• DATA EXTRACT:
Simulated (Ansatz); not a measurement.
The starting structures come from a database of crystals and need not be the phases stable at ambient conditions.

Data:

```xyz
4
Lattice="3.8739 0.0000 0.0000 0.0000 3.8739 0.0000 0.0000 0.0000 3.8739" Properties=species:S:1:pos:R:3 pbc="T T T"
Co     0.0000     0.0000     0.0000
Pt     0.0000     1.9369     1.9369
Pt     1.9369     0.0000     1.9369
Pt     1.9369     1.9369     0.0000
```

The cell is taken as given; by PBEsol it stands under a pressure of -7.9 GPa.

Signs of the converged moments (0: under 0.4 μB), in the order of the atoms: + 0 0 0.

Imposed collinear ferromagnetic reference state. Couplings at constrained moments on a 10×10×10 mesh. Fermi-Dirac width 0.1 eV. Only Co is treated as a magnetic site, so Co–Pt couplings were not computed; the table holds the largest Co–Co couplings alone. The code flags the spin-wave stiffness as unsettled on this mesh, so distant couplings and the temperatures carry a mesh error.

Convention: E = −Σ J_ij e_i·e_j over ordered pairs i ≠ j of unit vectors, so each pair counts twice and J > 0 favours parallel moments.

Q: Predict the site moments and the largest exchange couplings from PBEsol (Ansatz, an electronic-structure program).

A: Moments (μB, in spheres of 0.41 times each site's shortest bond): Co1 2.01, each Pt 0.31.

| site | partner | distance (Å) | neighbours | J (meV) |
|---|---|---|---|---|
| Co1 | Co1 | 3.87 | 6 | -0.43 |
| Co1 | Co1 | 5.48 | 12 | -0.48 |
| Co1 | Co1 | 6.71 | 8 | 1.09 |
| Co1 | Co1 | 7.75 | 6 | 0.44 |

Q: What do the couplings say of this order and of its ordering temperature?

• WORK REQUEST: Your answer must consist solely of the lines above between the line holding "neighbours | J (meV) |" and the line holding "7.75 | 6 | 0.44 |", inclusive, copied exactly.

• EXERCISE RESPONSE:
| site | partner | distance (Å) | neighbours | J (meV) |
|---|---|---|---|---|
| Co1 | Co1 | 3.87 | 6 | -0.43 |
| Co1 | Co1 | 5.48 | 12 | -0.48 |
| Co1 | Co1 | 6.71 | 8 | 1.09 |
| Co1 | Co1 | 7.75 | 6 | 0.44 |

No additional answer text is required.